***
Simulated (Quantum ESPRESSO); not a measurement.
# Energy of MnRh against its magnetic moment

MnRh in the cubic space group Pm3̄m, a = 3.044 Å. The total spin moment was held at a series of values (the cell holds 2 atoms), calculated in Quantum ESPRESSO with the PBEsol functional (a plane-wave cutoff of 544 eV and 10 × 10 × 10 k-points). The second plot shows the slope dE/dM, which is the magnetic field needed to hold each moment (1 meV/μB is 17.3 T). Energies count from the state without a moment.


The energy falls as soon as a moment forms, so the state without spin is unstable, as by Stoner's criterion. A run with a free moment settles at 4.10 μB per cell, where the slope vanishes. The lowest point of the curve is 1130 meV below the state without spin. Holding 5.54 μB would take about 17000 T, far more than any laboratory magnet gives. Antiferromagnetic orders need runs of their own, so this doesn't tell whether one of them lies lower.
***

Requirement:
Write down exactly every line of the material above up to and including the line containing "MnRh in the".

Response area:
Simulated (Quantum ESPRESSO); not a measurement.
# Energy of MnRh against its magnetic moment

MnRh in the cubic space group Pm3̄m, a = 3.044 Å. The total spin moment was held at a series of values (the cell holds 2 atoms), calculated in Quantum ESPRESSO with the PBEsol functional (a plane-wave cutoff of 544 eV and 10 × 10 × 10 k-points). The second plot shows the slope dE/dM, which is the magnetic field needed to hold each moment (1 meV/μB is 17.3 T). Energies count from the state without a moment.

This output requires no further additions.